**** DATA SHOWN
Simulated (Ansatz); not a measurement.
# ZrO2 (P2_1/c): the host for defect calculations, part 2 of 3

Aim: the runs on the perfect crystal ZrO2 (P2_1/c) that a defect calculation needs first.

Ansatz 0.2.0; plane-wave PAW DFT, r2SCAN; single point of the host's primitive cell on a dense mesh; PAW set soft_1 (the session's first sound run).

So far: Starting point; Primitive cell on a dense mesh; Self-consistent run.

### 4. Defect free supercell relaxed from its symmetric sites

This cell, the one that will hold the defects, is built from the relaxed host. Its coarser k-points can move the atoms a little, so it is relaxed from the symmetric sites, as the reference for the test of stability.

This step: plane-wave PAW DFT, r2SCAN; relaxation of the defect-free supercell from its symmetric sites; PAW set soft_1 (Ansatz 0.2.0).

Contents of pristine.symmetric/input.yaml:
********

▸ **BRIEF**: Look above for the line with "### 4. Defect" and the line with "This step: plane-wave". Write out those two lines and all the lines between them, exactly, and no others.

▸ **TASK OUTPUT**:
### 4. Defect free supercell relaxed from its symmetric sites

This cell, the one that will hold the defects, is built from the relaxed host. Its coarser k-points can move the atoms a little, so it is relaxed from the symmetric sites, as the reference for the test of stability.

This step: plane-wave PAW DFT, r2SCAN; relaxation of the defect-free supercell from its symmetric sites; PAW set soft_1 (Ansatz 0.2.0).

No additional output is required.